• Work request
Which lines below fall between the one containing "Aim: generate and" and the one containing "## Step 6: Changed: debl"? Repeat them exactly, counting both of those lines, and add nothing else.

• Supplied entries
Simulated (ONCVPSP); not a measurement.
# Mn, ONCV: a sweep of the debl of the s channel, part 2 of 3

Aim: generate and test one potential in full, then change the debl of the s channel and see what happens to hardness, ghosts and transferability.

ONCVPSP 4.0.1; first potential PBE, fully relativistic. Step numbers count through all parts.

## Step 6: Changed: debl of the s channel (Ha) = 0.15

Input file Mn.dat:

• Your solution
Aim: generate and test one potential in full, then change the debl of the s channel and see what happens to hardness, ghosts and transferability.

ONCVPSP 4.0.1; first potential PBE, fully relativistic. Step numbers count through all parts.

## Step 6: Changed: debl of the s channel (Ha) = 0.15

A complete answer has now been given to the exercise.